+ + +

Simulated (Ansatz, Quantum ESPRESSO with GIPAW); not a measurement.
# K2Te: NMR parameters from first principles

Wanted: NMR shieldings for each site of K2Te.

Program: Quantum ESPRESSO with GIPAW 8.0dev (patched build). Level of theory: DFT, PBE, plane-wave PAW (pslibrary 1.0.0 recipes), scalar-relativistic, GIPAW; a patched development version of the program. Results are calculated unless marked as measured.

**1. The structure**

+ + +

Set the whole listing down, word for word.

» Answer box
Simulated (Ansatz, Quantum ESPRESSO with GIPAW); not a measurement.
# K2Te: NMR parameters from first principles

Wanted: NMR shieldings for each site of K2Te.

Program: Quantum ESPRESSO with GIPAW 8.0dev (patched build). Level of theory: DFT, PBE, plane-wave PAW (pslibrary 1.0.0 recipes), scalar-relativistic, GIPAW; a patched development version of the program. Results are calculated unless marked as measured.

**1. The structure**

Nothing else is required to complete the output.